• ASSIGNMENT:
Copy verbatim the block of lines in the entries below whose first line contains "Wanted: a structure relaxation of C2H10NPSi." and whose last line contains "## Step 1: Starting point". Leave out all other lines.

• DATA SECTION:
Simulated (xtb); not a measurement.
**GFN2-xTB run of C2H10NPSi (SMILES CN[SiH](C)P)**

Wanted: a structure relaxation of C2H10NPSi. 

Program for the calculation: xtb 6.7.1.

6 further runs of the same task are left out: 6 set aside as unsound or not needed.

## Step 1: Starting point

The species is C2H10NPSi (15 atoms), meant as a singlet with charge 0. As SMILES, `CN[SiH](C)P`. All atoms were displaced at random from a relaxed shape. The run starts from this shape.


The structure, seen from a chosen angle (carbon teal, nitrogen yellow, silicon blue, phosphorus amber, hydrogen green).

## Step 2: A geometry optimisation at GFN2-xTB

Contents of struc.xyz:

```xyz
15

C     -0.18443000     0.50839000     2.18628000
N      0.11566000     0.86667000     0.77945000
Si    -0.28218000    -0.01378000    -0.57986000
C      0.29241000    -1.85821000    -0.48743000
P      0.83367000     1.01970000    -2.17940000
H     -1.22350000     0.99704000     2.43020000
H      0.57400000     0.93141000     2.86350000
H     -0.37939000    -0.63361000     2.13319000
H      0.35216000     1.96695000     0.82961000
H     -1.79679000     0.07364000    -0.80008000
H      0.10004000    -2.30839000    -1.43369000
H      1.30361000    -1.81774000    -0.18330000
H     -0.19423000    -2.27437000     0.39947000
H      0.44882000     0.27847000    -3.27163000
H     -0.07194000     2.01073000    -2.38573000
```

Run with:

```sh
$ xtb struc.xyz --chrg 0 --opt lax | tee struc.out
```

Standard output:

• EXERCISE RESPONSE:
Wanted: a structure relaxation of C2H10NPSi. 

Program for the calculation: xtb 6.7.1.

6 further runs of the same task are left out: 6 set aside as unsound or not needed.

## Step 1: Starting point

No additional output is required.